• [Work request]:
For each record below, write an exact copy.

• [Dataset extract]:
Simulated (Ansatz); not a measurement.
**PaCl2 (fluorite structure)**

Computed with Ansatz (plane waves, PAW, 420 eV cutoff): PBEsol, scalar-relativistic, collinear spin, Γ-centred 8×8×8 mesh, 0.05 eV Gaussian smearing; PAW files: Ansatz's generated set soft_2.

• [Task solution]:
Simulated (Ansatz); not a measurement.
**PaCl2 (fluorite structure)**

Computed with Ansatz (plane waves, PAW, 420 eV cutoff): PBEsol, scalar-relativistic, collinear spin, Γ-centred 8×8×8 mesh, 0.05 eV Gaussian smearing; PAW files: Ansatz's generated set soft_2.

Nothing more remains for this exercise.